- DATA EXTRACTS
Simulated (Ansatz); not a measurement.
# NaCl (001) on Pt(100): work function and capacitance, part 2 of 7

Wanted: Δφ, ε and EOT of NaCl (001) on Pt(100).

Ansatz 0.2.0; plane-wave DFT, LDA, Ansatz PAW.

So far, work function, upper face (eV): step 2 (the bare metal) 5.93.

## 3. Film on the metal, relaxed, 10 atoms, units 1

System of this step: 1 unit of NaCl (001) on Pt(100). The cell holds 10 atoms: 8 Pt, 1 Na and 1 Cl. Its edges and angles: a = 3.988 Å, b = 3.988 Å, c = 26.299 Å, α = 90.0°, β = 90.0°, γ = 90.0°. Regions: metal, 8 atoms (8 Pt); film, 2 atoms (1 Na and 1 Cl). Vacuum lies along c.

- ASSIGNMENT
Return the entries above exactly, each one complete.

- YOUR SOLUTION
Simulated (Ansatz); not a measurement.
# NaCl (001) on Pt(100): work function and capacitance, part 2 of 7

Wanted: Δφ, ε and EOT of NaCl (001) on Pt(100).

Ansatz 0.2.0; plane-wave DFT, LDA, Ansatz PAW.

So far, work function, upper face (eV): step 2 (the bare metal) 5.93.

## 3. Film on the metal, relaxed, 10 atoms, units 1

System of this step: 1 unit of NaCl (001) on Pt(100). The cell holds 10 atoms: 8 Pt, 1 Na and 1 Cl. Its edges and angles: a = 3.988 Å, b = 3.988 Å, c = 26.299 Å, α = 90.0°, β = 90.0°, γ = 90.0°. Regions: metal, 8 atoms (8 Pt); film, 2 atoms (1 Na and 1 Cl). Vacuum lies along c.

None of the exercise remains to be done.